- [Task item]: Everything in the data below is to be reproduced without any deviation.

##### Available data #####
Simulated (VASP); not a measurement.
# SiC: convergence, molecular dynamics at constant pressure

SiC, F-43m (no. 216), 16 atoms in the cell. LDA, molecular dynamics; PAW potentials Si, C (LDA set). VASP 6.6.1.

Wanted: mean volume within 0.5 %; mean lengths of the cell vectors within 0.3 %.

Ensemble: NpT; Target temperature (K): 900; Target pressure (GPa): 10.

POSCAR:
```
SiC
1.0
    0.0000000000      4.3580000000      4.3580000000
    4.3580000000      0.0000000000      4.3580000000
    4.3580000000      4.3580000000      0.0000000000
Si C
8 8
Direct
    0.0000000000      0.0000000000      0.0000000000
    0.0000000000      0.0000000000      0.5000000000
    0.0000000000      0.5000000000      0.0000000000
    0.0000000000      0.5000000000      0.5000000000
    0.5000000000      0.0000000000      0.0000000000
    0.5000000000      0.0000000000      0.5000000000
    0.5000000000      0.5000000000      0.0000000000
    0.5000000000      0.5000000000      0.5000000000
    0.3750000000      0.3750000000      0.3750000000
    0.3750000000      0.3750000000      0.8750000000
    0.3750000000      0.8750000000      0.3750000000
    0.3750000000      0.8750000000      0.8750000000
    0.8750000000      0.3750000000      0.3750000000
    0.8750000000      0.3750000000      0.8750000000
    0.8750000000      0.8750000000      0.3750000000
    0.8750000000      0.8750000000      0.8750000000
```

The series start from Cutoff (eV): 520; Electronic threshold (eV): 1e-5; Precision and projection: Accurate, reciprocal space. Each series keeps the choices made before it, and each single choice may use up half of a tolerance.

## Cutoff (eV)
#####

- [Your solution]:
Simulated (VASP); not a measurement.
# SiC: convergence, molecular dynamics at constant pressure

SiC, F-43m (no. 216), 16 atoms in the cell. LDA, molecular dynamics; PAW potentials Si, C (LDA set). VASP 6.6.1.

Wanted: mean volume within 0.5 %; mean lengths of the cell vectors within 0.3 %.

Ensemble: NpT; Target temperature (K): 900; Target pressure (GPa): 10.

POSCAR:
```
SiC
1.0
    0.0000000000      4.3580000000      4.3580000000
    4.3580000000      0.0000000000      4.3580000000
    4.3580000000      4.3580000000      0.0000000000
Si C
8 8
Direct
    0.0000000000      0.0000000000      0.0000000000
    0.0000000000      0.0000000000      0.5000000000
    0.0000000000      0.5000000000      0.0000000000
    0.0000000000      0.5000000000      0.5000000000
    0.5000000000      0.0000000000      0.0000000000
    0.5000000000      0.0000000000      0.5000000000
    0.5000000000      0.5000000000      0.0000000000
    0.5000000000      0.5000000000      0.5000000000
    0.3750000000      0.3750000000      0.3750000000
    0.3750000000      0.3750000000      0.8750000000
    0.3750000000      0.8750000000      0.3750000000
    0.3750000000      0.8750000000      0.8750000000
    0.8750000000      0.3750000000      0.3750000000
    0.8750000000      0.3750000000      0.8750000000
    0.8750000000      0.8750000000      0.3750000000
    0.8750000000      0.8750000000      0.8750000000
```

The series start from Cutoff (eV): 520; Electronic threshold (eV): 1e-5; Precision and projection: Accurate, reciprocal space. Each series keeps the choices made before it, and each single choice may use up half of a tolerance.

## Cutoff (eV)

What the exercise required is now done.